● **Records shown**
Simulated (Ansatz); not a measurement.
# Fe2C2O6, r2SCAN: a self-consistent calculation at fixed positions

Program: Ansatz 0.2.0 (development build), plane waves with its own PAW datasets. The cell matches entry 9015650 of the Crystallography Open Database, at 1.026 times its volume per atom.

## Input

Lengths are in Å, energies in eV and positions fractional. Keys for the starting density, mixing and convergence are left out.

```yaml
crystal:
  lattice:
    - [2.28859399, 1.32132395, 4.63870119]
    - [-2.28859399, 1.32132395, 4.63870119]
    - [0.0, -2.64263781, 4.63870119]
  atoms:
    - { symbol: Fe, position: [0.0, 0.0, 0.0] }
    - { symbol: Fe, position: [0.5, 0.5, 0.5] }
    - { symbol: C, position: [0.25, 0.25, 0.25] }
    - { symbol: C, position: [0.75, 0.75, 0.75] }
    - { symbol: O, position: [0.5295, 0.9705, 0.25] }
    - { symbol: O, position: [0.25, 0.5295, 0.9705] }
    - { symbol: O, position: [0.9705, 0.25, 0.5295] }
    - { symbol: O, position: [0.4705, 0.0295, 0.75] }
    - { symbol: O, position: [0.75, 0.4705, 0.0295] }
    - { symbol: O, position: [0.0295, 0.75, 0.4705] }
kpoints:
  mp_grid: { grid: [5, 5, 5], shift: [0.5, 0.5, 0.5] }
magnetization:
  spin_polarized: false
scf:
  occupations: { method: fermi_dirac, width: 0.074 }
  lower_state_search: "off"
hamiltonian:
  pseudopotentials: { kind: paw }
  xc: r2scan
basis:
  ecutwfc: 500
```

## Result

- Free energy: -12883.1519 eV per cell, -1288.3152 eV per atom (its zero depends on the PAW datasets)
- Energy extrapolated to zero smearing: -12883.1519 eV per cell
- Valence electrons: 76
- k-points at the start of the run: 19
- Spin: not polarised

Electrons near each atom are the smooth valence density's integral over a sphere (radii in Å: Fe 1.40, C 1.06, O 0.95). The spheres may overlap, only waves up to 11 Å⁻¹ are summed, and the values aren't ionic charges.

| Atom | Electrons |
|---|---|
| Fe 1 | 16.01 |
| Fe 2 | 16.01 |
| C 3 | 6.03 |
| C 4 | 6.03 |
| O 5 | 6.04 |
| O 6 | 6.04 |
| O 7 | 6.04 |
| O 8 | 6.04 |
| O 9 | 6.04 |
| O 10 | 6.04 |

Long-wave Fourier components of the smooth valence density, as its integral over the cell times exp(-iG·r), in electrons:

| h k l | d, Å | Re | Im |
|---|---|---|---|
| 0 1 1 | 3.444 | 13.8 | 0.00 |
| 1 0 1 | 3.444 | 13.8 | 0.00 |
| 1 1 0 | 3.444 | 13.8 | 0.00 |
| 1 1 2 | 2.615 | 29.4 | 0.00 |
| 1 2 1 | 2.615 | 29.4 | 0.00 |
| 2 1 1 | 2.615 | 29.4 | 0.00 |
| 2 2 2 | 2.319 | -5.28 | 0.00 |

● **Work item**
Copy exactly the lines that run from the first line of the data to the line containing "- Free energy: -12883.1519", please, with both ends included and nothing else.

● **Expected answer**
Simulated (Ansatz); not a measurement.
# Fe2C2O6, r2SCAN: a self-consistent calculation at fixed positions

Program: Ansatz 0.2.0 (development build), plane waves with its own PAW datasets. The cell matches entry 9015650 of the Crystallography Open Database, at 1.026 times its volume per atom.

## Input

Lengths are in Å, energies in eV and positions fractional. Keys for the starting density, mixing and convergence are left out.

```yaml
crystal:
  lattice:
    - [2.28859399, 1.32132395, 4.63870119]
    - [-2.28859399, 1.32132395, 4.63870119]
    - [0.0, -2.64263781, 4.63870119]
  atoms:
    - { symbol: Fe, position: [0.0, 0.0, 0.0] }
    - { symbol: Fe, position: [0.5, 0.5, 0.5] }
    - { symbol: C, position: [0.25, 0.25, 0.25] }
    - { symbol: C, position: [0.75, 0.75, 0.75] }
    - { symbol: O, position: [0.5295, 0.9705, 0.25] }
    - { symbol: O, position: [0.25, 0.5295, 0.9705] }
    - { symbol: O, position: [0.9705, 0.25, 0.5295] }
    - { symbol: O, position: [0.4705, 0.0295, 0.75] }
    - { symbol: O, position: [0.75, 0.4705, 0.0295] }
    - { symbol: O, position: [0.0295, 0.75, 0.4705] }
kpoints:
  mp_grid: { grid: [5, 5, 5], shift: [0.5, 0.5, 0.5] }
magnetization:
  spin_polarized: false
scf:
  occupations: { method: fermi_dirac, width: 0.074 }
  lower_state_search: "off"
hamiltonian:
  pseudopotentials: { kind: paw }
  xc: r2scan
basis:
  ecutwfc: 500
```

## Result

- Free energy: -12883.1519 eV per cell, -1288.3152 eV per atom (its zero depends on the PAW datasets)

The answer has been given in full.